::::::::::
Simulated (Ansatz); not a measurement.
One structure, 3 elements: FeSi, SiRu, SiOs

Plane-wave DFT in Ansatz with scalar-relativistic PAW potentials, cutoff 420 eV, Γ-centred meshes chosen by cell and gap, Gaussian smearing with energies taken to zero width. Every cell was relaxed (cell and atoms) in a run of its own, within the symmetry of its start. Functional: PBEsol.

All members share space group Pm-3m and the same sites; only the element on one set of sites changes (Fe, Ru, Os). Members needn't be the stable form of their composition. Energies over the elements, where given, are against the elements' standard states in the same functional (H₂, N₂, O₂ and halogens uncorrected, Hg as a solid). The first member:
::::::::::

* **ASSIGNED TASK**
Every line of the data above is to be copied out exactly.

* **TASK RESPONSE**
Simulated (Ansatz); not a measurement.
One structure, 3 elements: FeSi, SiRu, SiOs

Plane-wave DFT in Ansatz with scalar-relativistic PAW potentials, cutoff 420 eV, Γ-centred meshes chosen by cell and gap, Gaussian smearing with energies taken to zero width. Every cell was relaxed (cell and atoms) in a run of its own, within the symmetry of its start. Functional: PBEsol.

All members share space group Pm-3m and the same sites; only the element on one set of sites changes (Fe, Ru, Os). Members needn't be the stable form of their composition. Energies over the elements, where given, are against the elements' standard states in the same functional (H₂, N₂, O₂ and halogens uncorrected, Hg as a solid). The first member:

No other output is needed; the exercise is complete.